[Source material]
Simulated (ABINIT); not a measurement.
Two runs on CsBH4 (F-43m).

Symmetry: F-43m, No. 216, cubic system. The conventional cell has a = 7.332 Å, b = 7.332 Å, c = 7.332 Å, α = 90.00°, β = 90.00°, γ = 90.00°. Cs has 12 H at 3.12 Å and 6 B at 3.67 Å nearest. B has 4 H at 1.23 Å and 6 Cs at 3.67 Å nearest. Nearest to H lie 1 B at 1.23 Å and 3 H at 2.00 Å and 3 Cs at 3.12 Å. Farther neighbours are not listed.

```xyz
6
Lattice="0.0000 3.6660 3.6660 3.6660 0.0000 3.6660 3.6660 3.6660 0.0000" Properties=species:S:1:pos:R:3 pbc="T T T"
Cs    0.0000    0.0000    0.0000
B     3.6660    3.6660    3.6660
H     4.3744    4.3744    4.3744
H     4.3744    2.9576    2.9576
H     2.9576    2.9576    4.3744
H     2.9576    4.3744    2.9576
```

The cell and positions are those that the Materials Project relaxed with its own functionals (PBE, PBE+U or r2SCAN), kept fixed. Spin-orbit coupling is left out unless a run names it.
[/Source material]

Work request » Could you return all of the entries exactly as they stand?

Written response »
Simulated (ABINIT); not a measurement.
Two runs on CsBH4 (F-43m).

Symmetry: F-43m, No. 216, cubic system. The conventional cell has a = 7.332 Å, b = 7.332 Å, c = 7.332 Å, α = 90.00°, β = 90.00°, γ = 90.00°. Cs has 12 H at 3.12 Å and 6 B at 3.67 Å nearest. B has 4 H at 1.23 Å and 6 Cs at 3.67 Å nearest. Nearest to H lie 1 B at 1.23 Å and 3 H at 2.00 Å and 3 Cs at 3.12 Å. Farther neighbours are not listed.

```xyz
6
Lattice="0.0000 3.6660 3.6660 3.6660 0.0000 3.6660 3.6660 3.6660 0.0000" Properties=species:S:1:pos:R:3 pbc="T T T"
Cs    0.0000    0.0000    0.0000
B     3.6660    3.6660    3.6660
H     4.3744    4.3744    4.3744
H     4.3744    2.9576    2.9576
H     2.9576    2.9576    4.3744
H     2.9576    4.3744    2.9576
```

The cell and positions are those that the Materials Project relaxed with its own functionals (PBE, PBE+U or r2SCAN), kept fixed. Spin-orbit coupling is left out unless a run names it.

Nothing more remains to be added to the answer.